=====

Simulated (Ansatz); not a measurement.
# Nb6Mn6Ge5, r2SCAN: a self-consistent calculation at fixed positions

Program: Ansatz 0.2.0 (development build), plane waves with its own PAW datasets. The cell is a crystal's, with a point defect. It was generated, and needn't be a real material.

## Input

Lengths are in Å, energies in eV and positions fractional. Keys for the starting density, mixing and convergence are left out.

=====

WORK INSTRUCTION
The records above are to be restated word for word, in full.

RESPONSE
Simulated (Ansatz); not a measurement.
# Nb6Mn6Ge5, r2SCAN: a self-consistent calculation at fixed positions

Program: Ansatz 0.2.0 (development build), plane waves with its own PAW datasets. The cell is a crystal's, with a point defect. It was generated, and needn't be a real material.

## Input

Lengths are in Å, energies in eV and positions fractional. Keys for the starting density, mixing and convergence are left out.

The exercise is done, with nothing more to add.